→ **Extracted information**
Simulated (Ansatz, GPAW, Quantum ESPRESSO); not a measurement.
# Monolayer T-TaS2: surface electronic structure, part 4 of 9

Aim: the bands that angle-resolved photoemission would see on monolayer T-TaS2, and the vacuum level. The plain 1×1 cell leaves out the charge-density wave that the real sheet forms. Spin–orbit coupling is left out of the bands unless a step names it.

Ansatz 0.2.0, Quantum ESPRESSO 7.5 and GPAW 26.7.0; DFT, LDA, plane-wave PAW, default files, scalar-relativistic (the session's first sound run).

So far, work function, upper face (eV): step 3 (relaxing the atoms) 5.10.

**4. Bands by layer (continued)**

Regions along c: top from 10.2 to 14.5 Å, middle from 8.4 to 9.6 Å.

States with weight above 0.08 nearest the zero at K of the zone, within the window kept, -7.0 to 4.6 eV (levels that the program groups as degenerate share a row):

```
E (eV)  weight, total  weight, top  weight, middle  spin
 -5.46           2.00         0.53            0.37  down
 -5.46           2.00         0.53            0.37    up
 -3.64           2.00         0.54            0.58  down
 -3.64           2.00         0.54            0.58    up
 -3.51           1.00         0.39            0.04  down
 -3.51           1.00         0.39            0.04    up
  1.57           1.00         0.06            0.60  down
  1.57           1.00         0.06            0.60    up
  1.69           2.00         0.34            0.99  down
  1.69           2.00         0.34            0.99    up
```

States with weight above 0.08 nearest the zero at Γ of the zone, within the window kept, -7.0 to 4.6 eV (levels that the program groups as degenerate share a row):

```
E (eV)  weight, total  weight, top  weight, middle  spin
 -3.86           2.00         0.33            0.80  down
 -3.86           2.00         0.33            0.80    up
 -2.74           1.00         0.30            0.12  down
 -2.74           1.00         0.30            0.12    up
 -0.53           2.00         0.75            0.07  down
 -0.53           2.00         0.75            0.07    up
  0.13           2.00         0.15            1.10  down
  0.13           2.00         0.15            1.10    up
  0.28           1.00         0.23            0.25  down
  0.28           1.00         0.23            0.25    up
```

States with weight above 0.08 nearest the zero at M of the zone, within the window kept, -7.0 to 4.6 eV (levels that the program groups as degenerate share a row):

→ **Brief**
Taking the records from the top, repeat each line exactly until you have repeated the line that contains "So far, work".

→ **Answer section**
Simulated (Ansatz, GPAW, Quantum ESPRESSO); not a measurement.
# Monolayer T-TaS2: surface electronic structure, part 4 of 9

Aim: the bands that angle-resolved photoemission would see on monolayer T-TaS2, and the vacuum level. The plain 1×1 cell leaves out the charge-density wave that the real sheet forms. Spin–orbit coupling is left out of the bands unless a step names it.

Ansatz 0.2.0, Quantum ESPRESSO 7.5 and GPAW 26.7.0; DFT, LDA, plane-wave PAW, default files, scalar-relativistic (the session's first sound run).

So far, work function, upper face (eV): step 3 (relaxing the atoms) 5.10.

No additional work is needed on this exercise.